**Extracted information:**
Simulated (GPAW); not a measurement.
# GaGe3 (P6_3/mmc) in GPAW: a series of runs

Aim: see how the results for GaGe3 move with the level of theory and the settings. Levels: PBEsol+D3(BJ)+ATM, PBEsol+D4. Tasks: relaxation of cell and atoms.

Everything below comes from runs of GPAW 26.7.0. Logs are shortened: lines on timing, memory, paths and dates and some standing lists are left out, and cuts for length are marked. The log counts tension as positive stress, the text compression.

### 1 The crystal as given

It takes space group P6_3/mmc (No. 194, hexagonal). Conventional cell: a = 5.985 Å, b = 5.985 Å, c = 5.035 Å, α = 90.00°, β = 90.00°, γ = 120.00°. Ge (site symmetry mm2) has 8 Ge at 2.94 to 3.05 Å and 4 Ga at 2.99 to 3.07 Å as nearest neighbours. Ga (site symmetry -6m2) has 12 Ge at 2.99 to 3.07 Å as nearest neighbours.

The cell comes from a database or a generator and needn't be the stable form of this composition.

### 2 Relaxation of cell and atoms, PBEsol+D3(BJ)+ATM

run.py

**Work request:** Of the entries listed above, reproduce only the lines starting at the line containing "Everything below comes" and ending at the line containing "### 2 Relaxation". Include both, exactly as they stand.

**Written answer:**
Everything below comes from runs of GPAW 26.7.0. Logs are shortened: lines on timing, memory, paths and dates and some standing lists are left out, and cuts for length are marked. The log counts tension as positive stress, the text compression.

### 1 The crystal as given

It takes space group P6_3/mmc (No. 194, hexagonal). Conventional cell: a = 5.985 Å, b = 5.985 Å, c = 5.035 Å, α = 90.00°, β = 90.00°, γ = 120.00°. Ge (site symmetry mm2) has 8 Ge at 2.94 to 3.05 Å and 4 Ga at 2.99 to 3.07 Å as nearest neighbours. Ga (site symmetry -6m2) has 12 Ge at 2.99 to 3.07 Å as nearest neighbours.

The cell comes from a database or a generator and needn't be the stable form of this composition.

### 2 Relaxation of cell and atoms, PBEsol+D3(BJ)+ATM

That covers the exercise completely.